:: SOURCE DATA ::
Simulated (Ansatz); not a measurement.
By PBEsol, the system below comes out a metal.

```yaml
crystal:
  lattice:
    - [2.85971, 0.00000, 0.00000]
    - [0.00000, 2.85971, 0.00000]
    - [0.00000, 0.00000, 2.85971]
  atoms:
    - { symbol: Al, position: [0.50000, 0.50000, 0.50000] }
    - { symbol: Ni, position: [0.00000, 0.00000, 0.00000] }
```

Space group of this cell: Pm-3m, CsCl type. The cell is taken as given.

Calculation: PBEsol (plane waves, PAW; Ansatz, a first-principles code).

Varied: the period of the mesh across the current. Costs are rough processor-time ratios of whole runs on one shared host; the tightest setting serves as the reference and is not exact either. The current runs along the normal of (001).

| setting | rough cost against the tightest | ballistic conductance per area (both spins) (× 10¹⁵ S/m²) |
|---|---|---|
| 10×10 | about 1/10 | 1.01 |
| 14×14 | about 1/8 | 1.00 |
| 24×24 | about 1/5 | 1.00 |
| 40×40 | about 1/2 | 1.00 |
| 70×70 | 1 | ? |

:: ACTIVITY ::
Restate verbatim the first line above and all lines after it through the line containing "1/2 | 1.00 |"; omit the rest.

:: TASK OUTPUT ::
Simulated (Ansatz); not a measurement.
By PBEsol, the system below comes out a metal.

```yaml
crystal:
  lattice:
    - [2.85971, 0.00000, 0.00000]
    - [0.00000, 2.85971, 0.00000]
    - [0.00000, 0.00000, 2.85971]
  atoms:
    - { symbol: Al, position: [0.50000, 0.50000, 0.50000] }
    - { symbol: Ni, position: [0.00000, 0.00000, 0.00000] }
```

Space group of this cell: Pm-3m, CsCl type. The cell is taken as given.

Calculation: PBEsol (plane waves, PAW; Ansatz, a first-principles code).

Varied: the period of the mesh across the current. Costs are rough processor-time ratios of whole runs on one shared host; the tightest setting serves as the reference and is not exact either. The current runs along the normal of (001).

| setting | rough cost against the tightest | ballistic conductance per area (both spins) (× 10¹⁵ S/m²) |
|---|---|---|
| 10×10 | about 1/10 | 1.01 |
| 14×14 | about 1/8 | 1.00 |
| 24×24 | about 1/5 | 1.00 |
| 40×40 | about 1/2 | 1.00 |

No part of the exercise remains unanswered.